- Required action -
Begin at the line below that has "54.8 | 2.93 |" and stop after the line that has "T counts 3N". Please restate only those lines, word for word.

=-=-=

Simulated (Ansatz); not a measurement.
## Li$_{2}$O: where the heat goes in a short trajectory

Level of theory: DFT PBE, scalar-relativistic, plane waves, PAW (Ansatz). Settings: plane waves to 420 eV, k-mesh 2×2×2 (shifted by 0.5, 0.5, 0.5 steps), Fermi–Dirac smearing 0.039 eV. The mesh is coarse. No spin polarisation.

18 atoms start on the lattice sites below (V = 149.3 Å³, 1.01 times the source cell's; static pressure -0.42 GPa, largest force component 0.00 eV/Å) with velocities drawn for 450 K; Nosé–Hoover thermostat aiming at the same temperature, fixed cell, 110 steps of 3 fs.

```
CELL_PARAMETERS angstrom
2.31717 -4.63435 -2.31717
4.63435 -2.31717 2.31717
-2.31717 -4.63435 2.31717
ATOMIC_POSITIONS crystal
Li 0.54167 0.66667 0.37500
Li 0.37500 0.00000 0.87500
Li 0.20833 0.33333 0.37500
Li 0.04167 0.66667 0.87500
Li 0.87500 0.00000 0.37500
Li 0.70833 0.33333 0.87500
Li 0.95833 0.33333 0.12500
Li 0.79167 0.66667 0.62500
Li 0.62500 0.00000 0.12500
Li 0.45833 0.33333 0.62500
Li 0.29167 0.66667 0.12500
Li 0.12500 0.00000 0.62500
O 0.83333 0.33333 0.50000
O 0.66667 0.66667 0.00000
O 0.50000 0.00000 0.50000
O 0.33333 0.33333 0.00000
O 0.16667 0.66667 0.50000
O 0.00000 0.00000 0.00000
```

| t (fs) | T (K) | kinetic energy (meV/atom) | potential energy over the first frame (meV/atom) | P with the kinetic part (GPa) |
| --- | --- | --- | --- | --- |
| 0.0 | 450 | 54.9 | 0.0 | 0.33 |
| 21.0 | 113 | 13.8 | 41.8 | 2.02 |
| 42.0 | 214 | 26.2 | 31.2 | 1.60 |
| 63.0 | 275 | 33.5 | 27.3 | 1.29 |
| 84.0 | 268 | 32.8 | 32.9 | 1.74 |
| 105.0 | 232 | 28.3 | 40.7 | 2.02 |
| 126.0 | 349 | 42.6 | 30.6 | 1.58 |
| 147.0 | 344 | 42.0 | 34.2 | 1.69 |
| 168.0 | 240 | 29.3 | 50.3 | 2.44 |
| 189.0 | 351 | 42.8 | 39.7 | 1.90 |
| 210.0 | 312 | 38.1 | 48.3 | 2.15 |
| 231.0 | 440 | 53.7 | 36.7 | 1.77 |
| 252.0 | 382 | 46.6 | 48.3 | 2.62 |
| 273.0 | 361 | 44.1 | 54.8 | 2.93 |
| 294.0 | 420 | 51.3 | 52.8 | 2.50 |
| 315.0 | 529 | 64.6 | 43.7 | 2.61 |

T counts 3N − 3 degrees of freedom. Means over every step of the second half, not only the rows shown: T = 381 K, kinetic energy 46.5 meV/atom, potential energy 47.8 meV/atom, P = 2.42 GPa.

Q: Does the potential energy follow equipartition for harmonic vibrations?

=-=-=

- Exercise solution -
| 273.0 | 361 | 44.1 | 54.8 | 2.93 |
| 294.0 | 420 | 51.3 | 52.8 | 2.50 |
| 315.0 | 529 | 64.6 | 43.7 | 2.61 |

T counts 3N − 3 degrees of freedom. Means over every step of the second half, not only the rows shown: T = 381 K, kinetic energy 46.5 meV/atom, potential energy 47.8 meV/atom, P = 2.42 GPa.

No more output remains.